Material shown:
########
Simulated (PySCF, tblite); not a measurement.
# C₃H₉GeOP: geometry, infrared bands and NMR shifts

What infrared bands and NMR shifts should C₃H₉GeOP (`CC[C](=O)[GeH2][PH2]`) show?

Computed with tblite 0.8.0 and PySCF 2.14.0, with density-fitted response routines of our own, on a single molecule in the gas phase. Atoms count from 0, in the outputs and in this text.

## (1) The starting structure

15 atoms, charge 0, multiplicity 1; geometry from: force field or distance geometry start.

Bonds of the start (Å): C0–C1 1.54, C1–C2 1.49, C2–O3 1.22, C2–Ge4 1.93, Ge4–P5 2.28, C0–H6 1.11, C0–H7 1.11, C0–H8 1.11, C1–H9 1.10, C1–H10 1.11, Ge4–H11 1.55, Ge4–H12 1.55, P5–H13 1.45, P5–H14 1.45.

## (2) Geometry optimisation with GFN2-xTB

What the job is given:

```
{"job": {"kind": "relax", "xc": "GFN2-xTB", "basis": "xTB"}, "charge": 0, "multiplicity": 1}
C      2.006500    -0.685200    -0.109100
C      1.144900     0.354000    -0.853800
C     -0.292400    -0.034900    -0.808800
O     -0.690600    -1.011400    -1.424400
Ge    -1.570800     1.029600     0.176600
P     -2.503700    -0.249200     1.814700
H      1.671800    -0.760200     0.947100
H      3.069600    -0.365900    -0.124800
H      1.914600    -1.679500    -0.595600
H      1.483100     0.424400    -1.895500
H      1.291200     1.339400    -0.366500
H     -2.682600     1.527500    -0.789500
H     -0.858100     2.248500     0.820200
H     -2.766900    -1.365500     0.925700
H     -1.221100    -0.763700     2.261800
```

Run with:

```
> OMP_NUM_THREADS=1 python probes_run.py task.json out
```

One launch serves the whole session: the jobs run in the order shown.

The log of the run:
########

Task item:
Quote only the stretch of lines that starts the data above and ends with the line containing "What infrared bands", both included.

Written answer:
Simulated (PySCF, tblite); not a measurement.
# C₃H₉GeOP: geometry, infrared bands and NMR shifts

What infrared bands and NMR shifts should C₃H₉GeOP (`CC[C](=O)[GeH2][PH2]`) show?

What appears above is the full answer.